■ **Entries shown**:
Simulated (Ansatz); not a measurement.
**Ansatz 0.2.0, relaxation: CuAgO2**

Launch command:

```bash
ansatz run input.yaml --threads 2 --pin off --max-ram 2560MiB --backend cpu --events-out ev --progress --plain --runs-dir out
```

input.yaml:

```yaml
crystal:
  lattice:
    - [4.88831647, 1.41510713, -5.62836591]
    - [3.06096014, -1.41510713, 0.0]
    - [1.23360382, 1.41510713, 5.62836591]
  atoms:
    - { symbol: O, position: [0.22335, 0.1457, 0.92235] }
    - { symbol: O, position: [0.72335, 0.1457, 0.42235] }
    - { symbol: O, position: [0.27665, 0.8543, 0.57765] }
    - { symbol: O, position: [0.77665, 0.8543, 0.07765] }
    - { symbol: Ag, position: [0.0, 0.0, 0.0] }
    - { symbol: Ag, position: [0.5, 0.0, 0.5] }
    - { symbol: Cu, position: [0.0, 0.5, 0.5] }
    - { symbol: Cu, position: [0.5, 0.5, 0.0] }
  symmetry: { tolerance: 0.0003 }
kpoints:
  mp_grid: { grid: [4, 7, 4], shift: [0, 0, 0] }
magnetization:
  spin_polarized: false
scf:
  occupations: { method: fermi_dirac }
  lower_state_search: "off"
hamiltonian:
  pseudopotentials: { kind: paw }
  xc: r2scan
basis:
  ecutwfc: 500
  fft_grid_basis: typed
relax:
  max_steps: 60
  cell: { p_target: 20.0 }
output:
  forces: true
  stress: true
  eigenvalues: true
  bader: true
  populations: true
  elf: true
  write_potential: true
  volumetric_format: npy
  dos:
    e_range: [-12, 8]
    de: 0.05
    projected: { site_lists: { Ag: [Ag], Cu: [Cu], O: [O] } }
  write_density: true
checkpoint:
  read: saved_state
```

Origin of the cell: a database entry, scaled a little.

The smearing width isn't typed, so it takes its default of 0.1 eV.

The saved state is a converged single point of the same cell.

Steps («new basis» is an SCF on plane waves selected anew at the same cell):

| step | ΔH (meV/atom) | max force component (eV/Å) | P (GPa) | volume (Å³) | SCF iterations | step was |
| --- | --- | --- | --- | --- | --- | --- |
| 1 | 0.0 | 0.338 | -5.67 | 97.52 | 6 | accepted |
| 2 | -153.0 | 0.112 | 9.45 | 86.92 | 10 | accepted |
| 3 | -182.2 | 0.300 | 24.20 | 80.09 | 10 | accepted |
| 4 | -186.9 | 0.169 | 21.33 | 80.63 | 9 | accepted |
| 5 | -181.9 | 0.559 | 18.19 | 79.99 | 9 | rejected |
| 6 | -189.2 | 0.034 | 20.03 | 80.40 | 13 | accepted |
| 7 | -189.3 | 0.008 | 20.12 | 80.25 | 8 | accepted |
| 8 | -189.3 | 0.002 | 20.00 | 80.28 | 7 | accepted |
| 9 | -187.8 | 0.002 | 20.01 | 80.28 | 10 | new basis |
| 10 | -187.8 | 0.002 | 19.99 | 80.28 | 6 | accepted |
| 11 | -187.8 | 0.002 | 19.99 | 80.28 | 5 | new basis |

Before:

■ **Brief**:
Would you copy, word for word, only the lines from the start of the listing to the one that contains "97.52 | 6 | accepted |", both included?

■ **Worked solution**:
Simulated (Ansatz); not a measurement.
**Ansatz 0.2.0, relaxation: CuAgO2**

Launch command:

```bash
ansatz run input.yaml --threads 2 --pin off --max-ram 2560MiB --backend cpu --events-out ev --progress --plain --runs-dir out
```

input.yaml:

```yaml
crystal:
  lattice:
    - [4.88831647, 1.41510713, -5.62836591]
    - [3.06096014, -1.41510713, 0.0]
    - [1.23360382, 1.41510713, 5.62836591]
  atoms:
    - { symbol: O, position: [0.22335, 0.1457, 0.92235] }
    - { symbol: O, position: [0.72335, 0.1457, 0.42235] }
    - { symbol: O, position: [0.27665, 0.8543, 0.57765] }
    - { symbol: O, position: [0.77665, 0.8543, 0.07765] }
    - { symbol: Ag, position: [0.0, 0.0, 0.0] }
    - { symbol: Ag, position: [0.5, 0.0, 0.5] }
    - { symbol: Cu, position: [0.0, 0.5, 0.5] }
    - { symbol: Cu, position: [0.5, 0.5, 0.0] }
  symmetry: { tolerance: 0.0003 }
kpoints:
  mp_grid: { grid: [4, 7, 4], shift: [0, 0, 0] }
magnetization:
  spin_polarized: false
scf:
  occupations: { method: fermi_dirac }
  lower_state_search: "off"
hamiltonian:
  pseudopotentials: { kind: paw }
  xc: r2scan
basis:
  ecutwfc: 500
  fft_grid_basis: typed
relax:
  max_steps: 60
  cell: { p_target: 20.0 }
output:
  forces: true
  stress: true
  eigenvalues: true
  bader: true
  populations: true
  elf: true
  write_potential: true
  volumetric_format: npy
  dos:
    e_range: [-12, 8]
    de: 0.05
    projected: { site_lists: { Ag: [Ag], Cu: [Cu], O: [O] } }
  write_density: true
checkpoint:
  read: saved_state
```

Origin of the cell: a database entry, scaled a little.

The smearing width isn't typed, so it takes its default of 0.1 eV.

The saved state is a converged single point of the same cell.

Steps («new basis» is an SCF on plane waves selected anew at the same cell):

| step | ΔH (meV/atom) | max force component (eV/Å) | P (GPa) | volume (Å³) | SCF iterations | step was |
| --- | --- | --- | --- | --- | --- | --- |
| 1 | 0.0 | 0.338 | -5.67 | 97.52 | 6 | accepted |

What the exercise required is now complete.